---+---

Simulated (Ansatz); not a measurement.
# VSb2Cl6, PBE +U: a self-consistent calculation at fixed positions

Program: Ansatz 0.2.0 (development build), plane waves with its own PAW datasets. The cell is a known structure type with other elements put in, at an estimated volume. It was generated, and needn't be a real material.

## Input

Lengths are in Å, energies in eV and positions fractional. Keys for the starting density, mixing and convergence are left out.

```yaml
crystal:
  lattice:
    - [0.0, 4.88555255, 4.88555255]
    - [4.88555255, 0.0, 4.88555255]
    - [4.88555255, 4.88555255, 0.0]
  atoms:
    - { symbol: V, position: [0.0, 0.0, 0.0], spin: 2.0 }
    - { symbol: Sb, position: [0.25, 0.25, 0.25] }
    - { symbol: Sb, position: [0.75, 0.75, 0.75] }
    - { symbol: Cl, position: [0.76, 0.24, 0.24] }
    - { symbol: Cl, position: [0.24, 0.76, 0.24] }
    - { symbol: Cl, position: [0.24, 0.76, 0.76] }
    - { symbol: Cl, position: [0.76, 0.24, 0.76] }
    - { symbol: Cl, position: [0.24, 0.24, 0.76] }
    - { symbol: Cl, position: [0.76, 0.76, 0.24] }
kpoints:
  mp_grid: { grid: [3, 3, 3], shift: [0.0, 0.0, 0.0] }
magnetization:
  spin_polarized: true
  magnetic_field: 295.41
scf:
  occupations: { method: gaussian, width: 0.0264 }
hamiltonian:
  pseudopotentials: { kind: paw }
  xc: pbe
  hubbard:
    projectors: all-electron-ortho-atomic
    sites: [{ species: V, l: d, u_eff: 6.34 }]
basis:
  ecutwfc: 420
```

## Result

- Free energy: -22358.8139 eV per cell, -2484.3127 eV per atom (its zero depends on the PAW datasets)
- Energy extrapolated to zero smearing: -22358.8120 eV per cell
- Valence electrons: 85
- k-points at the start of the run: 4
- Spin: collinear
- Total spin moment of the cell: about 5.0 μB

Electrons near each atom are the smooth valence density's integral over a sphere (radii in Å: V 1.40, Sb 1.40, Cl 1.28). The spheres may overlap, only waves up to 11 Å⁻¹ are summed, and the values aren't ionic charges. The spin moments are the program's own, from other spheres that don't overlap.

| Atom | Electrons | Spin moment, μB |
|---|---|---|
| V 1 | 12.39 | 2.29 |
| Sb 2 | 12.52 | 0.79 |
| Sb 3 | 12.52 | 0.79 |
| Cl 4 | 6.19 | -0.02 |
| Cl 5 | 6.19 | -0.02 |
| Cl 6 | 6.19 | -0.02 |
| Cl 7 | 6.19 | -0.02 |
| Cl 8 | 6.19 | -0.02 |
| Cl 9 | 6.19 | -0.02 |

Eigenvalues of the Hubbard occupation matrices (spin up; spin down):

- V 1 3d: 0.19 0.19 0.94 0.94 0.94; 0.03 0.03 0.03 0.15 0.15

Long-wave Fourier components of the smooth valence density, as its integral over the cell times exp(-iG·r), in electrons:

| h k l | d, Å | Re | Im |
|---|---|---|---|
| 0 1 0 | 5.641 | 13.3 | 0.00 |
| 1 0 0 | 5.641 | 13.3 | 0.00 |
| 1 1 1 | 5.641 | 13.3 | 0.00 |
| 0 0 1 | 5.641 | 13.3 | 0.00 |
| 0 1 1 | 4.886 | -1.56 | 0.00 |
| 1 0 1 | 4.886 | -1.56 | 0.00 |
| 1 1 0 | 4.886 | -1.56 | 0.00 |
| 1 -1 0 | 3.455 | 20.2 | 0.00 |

---+---

• [REQUIREMENT] Only one stretch of the data above is needed. Restate it word for word, from the line containing "3 | 12.52 | 0.79 |" through the line containing "0 | 4.886 | -1.56 | 0.00 |", both ends included.

• [WRITTEN ANSWER]
| Sb 3 | 12.52 | 0.79 |
| Cl 4 | 6.19 | -0.02 |
| Cl 5 | 6.19 | -0.02 |
| Cl 6 | 6.19 | -0.02 |
| Cl 7 | 6.19 | -0.02 |
| Cl 8 | 6.19 | -0.02 |
| Cl 9 | 6.19 | -0.02 |

Eigenvalues of the Hubbard occupation matrices (spin up; spin down):

- V 1 3d: 0.19 0.19 0.94 0.94 0.94; 0.03 0.03 0.03 0.15 0.15

Long-wave Fourier components of the smooth valence density, as its integral over the cell times exp(-iG·r), in electrons:

| h k l | d, Å | Re | Im |
|---|---|---|---|
| 0 1 0 | 5.641 | 13.3 | 0.00 |
| 1 0 0 | 5.641 | 13.3 | 0.00 |
| 1 1 1 | 5.641 | 13.3 | 0.00 |
| 0 0 1 | 5.641 | 13.3 | 0.00 |
| 0 1 1 | 4.886 | -1.56 | 0.00 |
| 1 0 1 | 4.886 | -1.56 | 0.00 |
| 1 1 0 | 4.886 | -1.56 | 0.00 |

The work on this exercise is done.